> Records provided:
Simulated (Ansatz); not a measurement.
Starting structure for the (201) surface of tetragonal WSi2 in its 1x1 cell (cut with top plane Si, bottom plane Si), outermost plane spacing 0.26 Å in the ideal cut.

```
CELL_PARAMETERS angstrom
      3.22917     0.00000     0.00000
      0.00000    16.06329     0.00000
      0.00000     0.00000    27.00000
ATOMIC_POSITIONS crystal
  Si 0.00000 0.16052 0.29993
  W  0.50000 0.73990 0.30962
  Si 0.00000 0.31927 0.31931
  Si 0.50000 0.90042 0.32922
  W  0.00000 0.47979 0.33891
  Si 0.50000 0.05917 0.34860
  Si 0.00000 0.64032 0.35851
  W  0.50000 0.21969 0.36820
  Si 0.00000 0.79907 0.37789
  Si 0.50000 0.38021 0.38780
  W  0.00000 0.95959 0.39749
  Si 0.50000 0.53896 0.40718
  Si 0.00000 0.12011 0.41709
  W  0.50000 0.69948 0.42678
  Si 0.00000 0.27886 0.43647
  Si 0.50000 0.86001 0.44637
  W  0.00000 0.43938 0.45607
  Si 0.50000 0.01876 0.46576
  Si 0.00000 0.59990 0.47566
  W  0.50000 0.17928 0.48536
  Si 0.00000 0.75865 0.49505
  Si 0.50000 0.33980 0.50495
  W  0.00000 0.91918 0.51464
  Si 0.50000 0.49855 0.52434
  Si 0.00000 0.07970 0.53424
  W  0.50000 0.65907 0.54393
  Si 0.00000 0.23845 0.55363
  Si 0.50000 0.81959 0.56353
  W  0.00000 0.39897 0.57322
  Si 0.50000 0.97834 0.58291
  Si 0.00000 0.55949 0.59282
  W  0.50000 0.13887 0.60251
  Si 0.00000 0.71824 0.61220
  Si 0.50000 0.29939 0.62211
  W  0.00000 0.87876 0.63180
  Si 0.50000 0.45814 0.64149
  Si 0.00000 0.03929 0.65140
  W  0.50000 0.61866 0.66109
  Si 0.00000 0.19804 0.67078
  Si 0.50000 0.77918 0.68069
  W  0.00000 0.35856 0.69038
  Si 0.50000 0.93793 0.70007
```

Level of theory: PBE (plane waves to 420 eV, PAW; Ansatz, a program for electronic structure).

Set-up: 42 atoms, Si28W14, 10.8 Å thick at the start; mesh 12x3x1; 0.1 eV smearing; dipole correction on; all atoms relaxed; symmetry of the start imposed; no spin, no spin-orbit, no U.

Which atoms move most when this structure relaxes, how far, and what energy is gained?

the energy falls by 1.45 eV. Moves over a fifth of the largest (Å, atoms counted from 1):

> Work request:
Could you copy exactly the lines from the first line of the records above through the line containing "Which atoms move", both included, and nothing else?

> Exercise solution:
Simulated (Ansatz); not a measurement.
Starting structure for the (201) surface of tetragonal WSi2 in its 1x1 cell (cut with top plane Si, bottom plane Si), outermost plane spacing 0.26 Å in the ideal cut.

```
CELL_PARAMETERS angstrom
      3.22917     0.00000     0.00000
      0.00000    16.06329     0.00000
      0.00000     0.00000    27.00000
ATOMIC_POSITIONS crystal
  Si 0.00000 0.16052 0.29993
  W  0.50000 0.73990 0.30962
  Si 0.00000 0.31927 0.31931
  Si 0.50000 0.90042 0.32922
  W  0.00000 0.47979 0.33891
  Si 0.50000 0.05917 0.34860
  Si 0.00000 0.64032 0.35851
  W  0.50000 0.21969 0.36820
  Si 0.00000 0.79907 0.37789
  Si 0.50000 0.38021 0.38780
  W  0.00000 0.95959 0.39749
  Si 0.50000 0.53896 0.40718
  Si 0.00000 0.12011 0.41709
  W  0.50000 0.69948 0.42678
  Si 0.00000 0.27886 0.43647
  Si 0.50000 0.86001 0.44637
  W  0.00000 0.43938 0.45607
  Si 0.50000 0.01876 0.46576
  Si 0.00000 0.59990 0.47566
  W  0.50000 0.17928 0.48536
  Si 0.00000 0.75865 0.49505
  Si 0.50000 0.33980 0.50495
  W  0.00000 0.91918 0.51464
  Si 0.50000 0.49855 0.52434
  Si 0.00000 0.07970 0.53424
  W  0.50000 0.65907 0.54393
  Si 0.00000 0.23845 0.55363
  Si 0.50000 0.81959 0.56353
  W  0.00000 0.39897 0.57322
  Si 0.50000 0.97834 0.58291
  Si 0.00000 0.55949 0.59282
  W  0.50000 0.13887 0.60251
  Si 0.00000 0.71824 0.61220
  Si 0.50000 0.29939 0.62211
  W  0.00000 0.87876 0.63180
  Si 0.50000 0.45814 0.64149
  Si 0.00000 0.03929 0.65140
  W  0.50000 0.61866 0.66109
  Si 0.00000 0.19804 0.67078
  Si 0.50000 0.77918 0.68069
  W  0.00000 0.35856 0.69038
  Si 0.50000 0.93793 0.70007
```

Level of theory: PBE (plane waves to 420 eV, PAW; Ansatz, a program for electronic structure).

Set-up: 42 atoms, Si28W14, 10.8 Å thick at the start; mesh 12x3x1; 0.1 eV smearing; dipole correction on; all atoms relaxed; symmetry of the start imposed; no spin, no spin-orbit, no U.

Which atoms move most when this structure relaxes, how far, and what energy is gained?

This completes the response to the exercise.